- [DATA EXCERPTS]
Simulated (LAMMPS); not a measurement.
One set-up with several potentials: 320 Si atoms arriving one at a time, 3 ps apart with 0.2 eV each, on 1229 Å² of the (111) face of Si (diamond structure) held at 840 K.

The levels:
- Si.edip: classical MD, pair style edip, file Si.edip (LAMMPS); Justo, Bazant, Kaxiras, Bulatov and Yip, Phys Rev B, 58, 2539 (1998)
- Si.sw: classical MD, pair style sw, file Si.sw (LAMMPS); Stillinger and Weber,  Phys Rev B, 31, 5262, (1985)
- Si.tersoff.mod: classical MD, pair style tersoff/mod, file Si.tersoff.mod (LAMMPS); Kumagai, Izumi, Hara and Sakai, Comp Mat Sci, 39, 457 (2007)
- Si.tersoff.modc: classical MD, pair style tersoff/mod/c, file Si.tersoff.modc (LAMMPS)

- [WORK TASK]
Your response must repeat all of the material above exactly.

- [ANSWER SECTION]
Simulated (LAMMPS); not a measurement.
One set-up with several potentials: 320 Si atoms arriving one at a time, 3 ps apart with 0.2 eV each, on 1229 Å² of the (111) face of Si (diamond structure) held at 840 K.

The levels:
- Si.edip: classical MD, pair style edip, file Si.edip (LAMMPS); Justo, Bazant, Kaxiras, Bulatov and Yip, Phys Rev B, 58, 2539 (1998)
- Si.sw: classical MD, pair style sw, file Si.sw (LAMMPS); Stillinger and Weber,  Phys Rev B, 31, 5262, (1985)
- Si.tersoff.mod: classical MD, pair style tersoff/mod, file Si.tersoff.mod (LAMMPS); Kumagai, Izumi, Hara and Sakai, Comp Mat Sci, 39, 457 (2007)
- Si.tersoff.modc: classical MD, pair style tersoff/mod/c, file Si.tersoff.modc (LAMMPS)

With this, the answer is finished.